## Action item:
Write each entry out again, exactly as it is written.

## Record extracts:
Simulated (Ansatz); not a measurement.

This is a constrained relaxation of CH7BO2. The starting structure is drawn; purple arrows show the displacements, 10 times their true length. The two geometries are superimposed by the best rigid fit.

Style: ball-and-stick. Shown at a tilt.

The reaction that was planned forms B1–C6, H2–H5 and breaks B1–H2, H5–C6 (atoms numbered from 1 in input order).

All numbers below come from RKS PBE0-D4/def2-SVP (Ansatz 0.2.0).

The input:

## Reply:
Simulated (Ansatz); not a measurement.

This is a constrained relaxation of CH7BO2. The starting structure is drawn; purple arrows show the displacements, 10 times their true length. The two geometries are superimposed by the best rigid fit.

Style: ball-and-stick. Shown at a tilt.

The reaction that was planned forms B1–C6, H2–H5 and breaks B1–H2, H5–C6 (atoms numbered from 1 in input order).

All numbers below come from RKS PBE0-D4/def2-SVP (Ansatz 0.2.0).

The input:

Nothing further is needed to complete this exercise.